-------
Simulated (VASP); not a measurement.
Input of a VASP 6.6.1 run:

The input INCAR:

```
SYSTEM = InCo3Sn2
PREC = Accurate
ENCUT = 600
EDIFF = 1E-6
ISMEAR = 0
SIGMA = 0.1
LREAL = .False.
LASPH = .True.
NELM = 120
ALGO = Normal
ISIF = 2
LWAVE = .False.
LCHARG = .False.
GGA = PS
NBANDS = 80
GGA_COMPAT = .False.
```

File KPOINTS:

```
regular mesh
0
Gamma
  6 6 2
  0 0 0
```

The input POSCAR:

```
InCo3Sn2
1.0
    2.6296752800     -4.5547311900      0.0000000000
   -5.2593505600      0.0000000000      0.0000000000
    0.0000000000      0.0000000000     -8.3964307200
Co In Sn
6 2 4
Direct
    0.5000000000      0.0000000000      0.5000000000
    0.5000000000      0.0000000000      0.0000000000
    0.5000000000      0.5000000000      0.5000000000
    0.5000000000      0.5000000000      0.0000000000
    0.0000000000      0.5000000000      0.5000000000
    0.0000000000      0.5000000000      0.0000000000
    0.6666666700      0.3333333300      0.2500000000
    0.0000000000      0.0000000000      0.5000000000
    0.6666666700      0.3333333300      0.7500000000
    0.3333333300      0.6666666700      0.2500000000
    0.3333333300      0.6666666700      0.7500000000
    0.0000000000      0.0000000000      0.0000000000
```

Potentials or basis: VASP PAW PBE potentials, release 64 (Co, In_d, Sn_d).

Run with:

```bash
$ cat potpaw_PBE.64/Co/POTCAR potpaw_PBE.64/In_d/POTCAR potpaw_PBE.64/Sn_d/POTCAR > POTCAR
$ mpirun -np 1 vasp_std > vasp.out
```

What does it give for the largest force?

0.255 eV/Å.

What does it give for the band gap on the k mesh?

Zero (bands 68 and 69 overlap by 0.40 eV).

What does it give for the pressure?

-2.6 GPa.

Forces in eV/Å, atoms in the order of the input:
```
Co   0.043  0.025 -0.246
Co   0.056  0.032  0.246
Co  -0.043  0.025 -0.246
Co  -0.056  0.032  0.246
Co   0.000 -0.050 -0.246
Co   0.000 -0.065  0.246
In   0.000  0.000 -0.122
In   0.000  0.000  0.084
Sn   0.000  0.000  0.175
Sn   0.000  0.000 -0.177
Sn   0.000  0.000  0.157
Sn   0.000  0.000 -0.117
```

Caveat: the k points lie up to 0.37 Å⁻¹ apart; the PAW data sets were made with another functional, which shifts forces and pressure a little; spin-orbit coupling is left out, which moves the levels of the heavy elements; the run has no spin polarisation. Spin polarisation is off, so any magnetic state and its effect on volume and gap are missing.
-------

### Exercise
Transcribe the records from their first line. Stop after the line with "Potentials or basis: VASP", including it.

### Exercise output
Simulated (VASP); not a measurement.
Input of a VASP 6.6.1 run:

The input INCAR:

```
SYSTEM = InCo3Sn2
PREC = Accurate
ENCUT = 600
EDIFF = 1E-6
ISMEAR = 0
SIGMA = 0.1
LREAL = .False.
LASPH = .True.
NELM = 120
ALGO = Normal
ISIF = 2
LWAVE = .False.
LCHARG = .False.
GGA = PS
NBANDS = 80
GGA_COMPAT = .False.
```

File KPOINTS:

```
regular mesh
0
Gamma
  6 6 2
  0 0 0
```

The input POSCAR:

```
InCo3Sn2
1.0
    2.6296752800     -4.5547311900      0.0000000000
   -5.2593505600      0.0000000000      0.0000000000
    0.0000000000      0.0000000000     -8.3964307200
Co In Sn
6 2 4
Direct
    0.5000000000      0.0000000000      0.5000000000
    0.5000000000      0.0000000000      0.0000000000
    0.5000000000      0.5000000000      0.5000000000
    0.5000000000      0.5000000000      0.0000000000
    0.0000000000      0.5000000000      0.5000000000
    0.0000000000      0.5000000000      0.0000000000
    0.6666666700      0.3333333300      0.2500000000
    0.0000000000      0.0000000000      0.5000000000
    0.6666666700      0.3333333300      0.7500000000
    0.3333333300      0.6666666700      0.2500000000
    0.3333333300      0.6666666700      0.7500000000
    0.0000000000      0.0000000000      0.0000000000
```

Potentials or basis: VASP PAW PBE potentials, release 64 (Co, In_d, Sn_d).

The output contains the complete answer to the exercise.